The data:
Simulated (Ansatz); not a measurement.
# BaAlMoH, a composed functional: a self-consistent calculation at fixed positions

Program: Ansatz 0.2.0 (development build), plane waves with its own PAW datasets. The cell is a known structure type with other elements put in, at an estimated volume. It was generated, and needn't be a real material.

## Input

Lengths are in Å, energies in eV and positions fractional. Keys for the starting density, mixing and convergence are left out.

Work instruction:
Please reproduce each entry exactly as it appears.

Response box:
Simulated (Ansatz); not a measurement.
# BaAlMoH, a composed functional: a self-consistent calculation at fixed positions

Program: Ansatz 0.2.0 (development build), plane waves with its own PAW datasets. The cell is a known structure type with other elements put in, at an estimated volume. It was generated, and needn't be a real material.

## Input

Lengths are in Å, energies in eV and positions fractional. Keys for the starting density, mixing and convergence are left out.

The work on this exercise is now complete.